_Data extract_.
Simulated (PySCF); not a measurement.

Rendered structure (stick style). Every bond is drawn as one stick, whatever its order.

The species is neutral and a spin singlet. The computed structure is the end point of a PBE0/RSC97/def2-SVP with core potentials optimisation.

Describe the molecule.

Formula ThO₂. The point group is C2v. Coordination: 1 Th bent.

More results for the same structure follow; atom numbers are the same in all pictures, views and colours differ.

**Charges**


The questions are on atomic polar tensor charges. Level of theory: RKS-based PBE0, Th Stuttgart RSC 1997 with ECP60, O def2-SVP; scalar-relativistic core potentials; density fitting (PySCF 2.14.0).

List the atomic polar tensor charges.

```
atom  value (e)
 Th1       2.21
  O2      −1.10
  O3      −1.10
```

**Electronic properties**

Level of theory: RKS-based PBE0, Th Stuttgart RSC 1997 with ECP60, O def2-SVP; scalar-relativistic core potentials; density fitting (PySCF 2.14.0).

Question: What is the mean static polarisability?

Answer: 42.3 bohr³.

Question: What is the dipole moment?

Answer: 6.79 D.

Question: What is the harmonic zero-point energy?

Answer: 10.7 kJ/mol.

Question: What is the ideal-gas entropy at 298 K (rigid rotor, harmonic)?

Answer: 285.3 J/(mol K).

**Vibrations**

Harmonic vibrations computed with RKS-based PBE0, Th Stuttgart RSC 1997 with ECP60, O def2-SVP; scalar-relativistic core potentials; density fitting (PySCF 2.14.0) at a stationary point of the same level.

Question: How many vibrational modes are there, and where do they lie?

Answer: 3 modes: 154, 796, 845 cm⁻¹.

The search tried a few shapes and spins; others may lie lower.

_Work item_. In restating the data, begin at its first line, reproduce each line word for word, and conclude with the line that contains "Question: What is the harmonic".

_Exercise output_.
Simulated (PySCF); not a measurement.

Rendered structure (stick style). Every bond is drawn as one stick, whatever its order.

The species is neutral and a spin singlet. The computed structure is the end point of a PBE0/RSC97/def2-SVP with core potentials optimisation.

Describe the molecule.

Formula ThO₂. The point group is C2v. Coordination: 1 Th bent.

More results for the same structure follow; atom numbers are the same in all pictures, views and colours differ.

**Charges**


The questions are on atomic polar tensor charges. Level of theory: RKS-based PBE0, Th Stuttgart RSC 1997 with ECP60, O def2-SVP; scalar-relativistic core potentials; density fitting (PySCF 2.14.0).

List the atomic polar tensor charges.

```
atom  value (e)
 Th1       2.21
  O2      −1.10
  O3      −1.10
```

**Electronic properties**

Level of theory: RKS-based PBE0, Th Stuttgart RSC 1997 with ECP60, O def2-SVP; scalar-relativistic core potentials; density fitting (PySCF 2.14.0).

Question: What is the mean static polarisability?

Answer: 42.3 bohr³.

Question: What is the dipole moment?

Answer: 6.79 D.

Question: What is the harmonic zero-point energy?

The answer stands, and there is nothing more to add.